__Work request__
Starting with the first line and ending with the line that holds "ScPd3N (anti-perovskite, space", repeat the material exactly.

__Entries supplied__
-----
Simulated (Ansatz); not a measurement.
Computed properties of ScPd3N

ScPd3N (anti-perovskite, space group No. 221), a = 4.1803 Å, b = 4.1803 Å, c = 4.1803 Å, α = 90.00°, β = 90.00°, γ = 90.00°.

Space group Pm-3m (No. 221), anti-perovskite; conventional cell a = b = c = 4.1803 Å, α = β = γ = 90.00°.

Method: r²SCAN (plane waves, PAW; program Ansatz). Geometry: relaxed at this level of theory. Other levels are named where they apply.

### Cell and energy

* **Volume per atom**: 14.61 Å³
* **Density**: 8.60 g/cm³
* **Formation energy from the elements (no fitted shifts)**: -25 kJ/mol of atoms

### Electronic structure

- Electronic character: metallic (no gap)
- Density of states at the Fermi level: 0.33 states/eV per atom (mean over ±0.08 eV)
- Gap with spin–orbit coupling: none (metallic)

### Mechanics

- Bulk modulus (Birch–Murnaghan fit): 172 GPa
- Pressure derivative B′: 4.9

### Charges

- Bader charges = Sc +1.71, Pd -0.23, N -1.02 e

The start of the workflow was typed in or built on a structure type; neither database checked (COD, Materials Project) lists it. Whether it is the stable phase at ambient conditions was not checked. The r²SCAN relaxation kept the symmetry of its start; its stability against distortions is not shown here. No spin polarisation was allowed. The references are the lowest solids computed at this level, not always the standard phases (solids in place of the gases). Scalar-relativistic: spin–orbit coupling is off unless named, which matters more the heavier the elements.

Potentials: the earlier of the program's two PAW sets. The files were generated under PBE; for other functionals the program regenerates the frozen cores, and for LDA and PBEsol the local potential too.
-----

__Exercise answer__
Simulated (Ansatz); not a measurement.
Computed properties of ScPd3N

ScPd3N (anti-perovskite, space group No. 221), a = 4.1803 Å, b = 4.1803 Å, c = 4.1803 Å, α = 90.00°, β = 90.00°, γ = 90.00°.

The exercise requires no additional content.